DATA SECTION >>
*** Block opens ***

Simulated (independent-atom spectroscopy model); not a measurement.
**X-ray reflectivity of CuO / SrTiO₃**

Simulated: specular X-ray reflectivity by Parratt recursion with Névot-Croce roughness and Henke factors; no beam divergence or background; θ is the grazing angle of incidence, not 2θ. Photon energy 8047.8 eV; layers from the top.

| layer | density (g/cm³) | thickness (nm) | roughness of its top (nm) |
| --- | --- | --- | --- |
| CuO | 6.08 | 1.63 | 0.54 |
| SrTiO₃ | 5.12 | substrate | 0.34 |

*** Block closes ***

BRIEF >> Quote verbatim the opening lines of the listing above, ending with the line where "1.63 | 0.54 |" appears; include both endpoints and nothing more.

EXERCISE RESPONSE >>
Simulated (independent-atom spectroscopy model); not a measurement.
**X-ray reflectivity of CuO / SrTiO₃**

Simulated: specular X-ray reflectivity by Parratt recursion with Névot-Croce roughness and Henke factors; no beam divergence or background; θ is the grazing angle of incidence, not 2θ. Photon energy 8047.8 eV; layers from the top.

| layer | density (g/cm³) | thickness (nm) | roughness of its top (nm) |
| --- | --- | --- | --- |
| CuO | 6.08 | 1.63 | 0.54 |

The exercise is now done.